Assigned task –
For the listing below, print exactly the lines from the line with "Name the neighbours of the circled atom." to the line with "Of Si1 and H6, which is nearer the viewer?", both included, and nothing beyond them.

Data to examine –
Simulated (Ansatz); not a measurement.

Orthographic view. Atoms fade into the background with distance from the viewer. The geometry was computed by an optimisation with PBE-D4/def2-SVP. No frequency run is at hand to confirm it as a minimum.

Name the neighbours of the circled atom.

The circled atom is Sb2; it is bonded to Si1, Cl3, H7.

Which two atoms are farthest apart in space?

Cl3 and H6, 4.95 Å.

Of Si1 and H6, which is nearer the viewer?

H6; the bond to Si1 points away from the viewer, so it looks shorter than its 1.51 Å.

Reply –
Name the neighbours of the circled atom.

The circled atom is Sb2; it is bonded to Si1, Cl3, H7.

Which two atoms are farthest apart in space?

Cl3 and H6, 4.95 Å.

Of Si1 and H6, which is nearer the viewer?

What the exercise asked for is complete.